(Available data begins)
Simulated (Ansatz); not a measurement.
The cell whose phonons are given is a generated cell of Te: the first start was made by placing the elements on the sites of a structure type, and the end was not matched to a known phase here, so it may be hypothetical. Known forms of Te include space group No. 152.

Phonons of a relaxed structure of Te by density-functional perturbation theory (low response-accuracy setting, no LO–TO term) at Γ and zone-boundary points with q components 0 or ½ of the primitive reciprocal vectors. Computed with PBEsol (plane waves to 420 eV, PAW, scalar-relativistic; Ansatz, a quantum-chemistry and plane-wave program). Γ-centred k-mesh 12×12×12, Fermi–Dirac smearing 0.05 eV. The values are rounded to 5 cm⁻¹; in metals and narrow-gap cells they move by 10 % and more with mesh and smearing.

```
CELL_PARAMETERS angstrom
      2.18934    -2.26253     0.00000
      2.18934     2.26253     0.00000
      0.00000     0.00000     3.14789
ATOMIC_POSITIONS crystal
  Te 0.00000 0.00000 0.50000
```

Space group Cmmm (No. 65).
(Available data ends)

- _Work item_:
Each line from the first line of the listing through the line with "The cell whose" must be output exactly, both ends included, and no other line may appear.

- _Answer section_:
Simulated (Ansatz); not a measurement.
The cell whose phonons are given is a generated cell of Te: the first start was made by placing the elements on the sites of a structure type, and the end was not matched to a known phase here, so it may be hypothetical. Known forms of Te include space group No. 152.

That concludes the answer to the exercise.